EXERCISE DATA ::

- - -

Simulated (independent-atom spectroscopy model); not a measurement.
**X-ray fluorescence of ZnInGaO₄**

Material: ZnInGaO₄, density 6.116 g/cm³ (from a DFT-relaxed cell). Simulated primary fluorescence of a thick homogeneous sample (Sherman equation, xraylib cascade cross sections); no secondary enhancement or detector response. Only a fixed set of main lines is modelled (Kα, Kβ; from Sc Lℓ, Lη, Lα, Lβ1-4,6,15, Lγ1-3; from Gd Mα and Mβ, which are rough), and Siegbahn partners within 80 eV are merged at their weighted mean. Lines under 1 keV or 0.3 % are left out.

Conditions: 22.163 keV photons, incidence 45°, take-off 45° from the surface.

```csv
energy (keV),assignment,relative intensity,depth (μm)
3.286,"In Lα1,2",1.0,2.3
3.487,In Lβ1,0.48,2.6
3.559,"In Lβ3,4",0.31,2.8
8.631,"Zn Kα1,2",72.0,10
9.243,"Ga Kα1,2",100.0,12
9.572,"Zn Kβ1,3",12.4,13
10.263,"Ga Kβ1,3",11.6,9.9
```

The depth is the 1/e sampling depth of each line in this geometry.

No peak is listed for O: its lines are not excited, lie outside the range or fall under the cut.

- - -

WORK ORDER :: Reproduce exactly the lines above from the line with "Conditions: 22.163 keV" to the line with "The depth is", including both, and add nothing.

REPLY ::
Conditions: 22.163 keV photons, incidence 45°, take-off 45° from the surface.

```csv
energy (keV),assignment,relative intensity,depth (μm)
3.286,"In Lα1,2",1.0,2.3
3.487,In Lβ1,0.48,2.6
3.559,"In Lβ3,4",0.31,2.8
8.631,"Zn Kα1,2",72.0,10
9.243,"Ga Kα1,2",100.0,12
9.572,"Zn Kβ1,3",12.4,13
10.263,"Ga Kβ1,3",11.6,9.9
```

The depth is the 1/e sampling depth of each line in this geometry.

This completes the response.